--*--

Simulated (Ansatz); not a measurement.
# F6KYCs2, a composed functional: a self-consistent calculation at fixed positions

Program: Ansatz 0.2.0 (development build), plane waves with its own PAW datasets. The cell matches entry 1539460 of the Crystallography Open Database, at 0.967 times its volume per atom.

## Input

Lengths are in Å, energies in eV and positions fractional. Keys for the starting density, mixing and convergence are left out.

--*--

### BRIEF
Each record shown above must be printed once more, exactly.

### TASK ANSWER
Simulated (Ansatz); not a measurement.
# F6KYCs2, a composed functional: a self-consistent calculation at fixed positions

Program: Ansatz 0.2.0 (development build), plane waves with its own PAW datasets. The cell matches entry 1539460 of the Crystallography Open Database, at 0.967 times its volume per atom.

## Input

Lengths are in Å, energies in eV and positions fractional. Keys for the starting density, mixing and convergence are left out.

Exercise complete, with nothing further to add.